## Entries supplied
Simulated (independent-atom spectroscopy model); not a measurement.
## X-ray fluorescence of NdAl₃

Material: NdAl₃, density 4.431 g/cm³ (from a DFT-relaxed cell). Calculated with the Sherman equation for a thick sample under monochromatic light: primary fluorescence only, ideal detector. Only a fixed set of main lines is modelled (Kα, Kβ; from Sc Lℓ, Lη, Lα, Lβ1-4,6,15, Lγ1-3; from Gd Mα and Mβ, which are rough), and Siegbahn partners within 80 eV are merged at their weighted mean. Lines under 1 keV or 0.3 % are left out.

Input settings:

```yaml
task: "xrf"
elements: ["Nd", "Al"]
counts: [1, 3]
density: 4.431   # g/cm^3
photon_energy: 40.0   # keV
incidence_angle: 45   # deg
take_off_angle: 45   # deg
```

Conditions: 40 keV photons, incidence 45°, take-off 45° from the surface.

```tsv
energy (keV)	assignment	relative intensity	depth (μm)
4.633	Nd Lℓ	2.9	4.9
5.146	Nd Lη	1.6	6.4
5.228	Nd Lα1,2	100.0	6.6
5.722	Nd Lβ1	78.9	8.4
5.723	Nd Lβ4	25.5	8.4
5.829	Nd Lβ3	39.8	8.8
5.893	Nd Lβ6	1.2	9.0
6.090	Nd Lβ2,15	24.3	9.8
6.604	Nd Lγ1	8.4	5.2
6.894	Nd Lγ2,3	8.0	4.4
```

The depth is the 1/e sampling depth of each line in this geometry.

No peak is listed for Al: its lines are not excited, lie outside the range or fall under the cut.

## Task item
The listing above holds a line with "## X-ray fluorescence of NdAl₃" and a line with "The depth is". Print the stretch from the first through the second, exactly and alone.

## Task output
## X-ray fluorescence of NdAl₃

Material: NdAl₃, density 4.431 g/cm³ (from a DFT-relaxed cell). Calculated with the Sherman equation for a thick sample under monochromatic light: primary fluorescence only, ideal detector. Only a fixed set of main lines is modelled (Kα, Kβ; from Sc Lℓ, Lη, Lα, Lβ1-4,6,15, Lγ1-3; from Gd Mα and Mβ, which are rough), and Siegbahn partners within 80 eV are merged at their weighted mean. Lines under 1 keV or 0.3 % are left out.

Input settings:

```yaml
task: "xrf"
elements: ["Nd", "Al"]
counts: [1, 3]
density: 4.431   # g/cm^3
photon_energy: 40.0   # keV
incidence_angle: 45   # deg
take_off_angle: 45   # deg
```

Conditions: 40 keV photons, incidence 45°, take-off 45° from the surface.

```tsv
energy (keV)	assignment	relative intensity	depth (μm)
4.633	Nd Lℓ	2.9	4.9
5.146	Nd Lη	1.6	6.4
5.228	Nd Lα1,2	100.0	6.6
5.722	Nd Lβ1	78.9	8.4
5.723	Nd Lβ4	25.5	8.4
5.829	Nd Lβ3	39.8	8.8
5.893	Nd Lβ6	1.2	9.0
6.090	Nd Lβ2,15	24.3	9.8
6.604	Nd Lγ1	8.4	5.2
6.894	Nd Lγ2,3	8.0	4.4
```

The depth is the 1/e sampling depth of each line in this geometry.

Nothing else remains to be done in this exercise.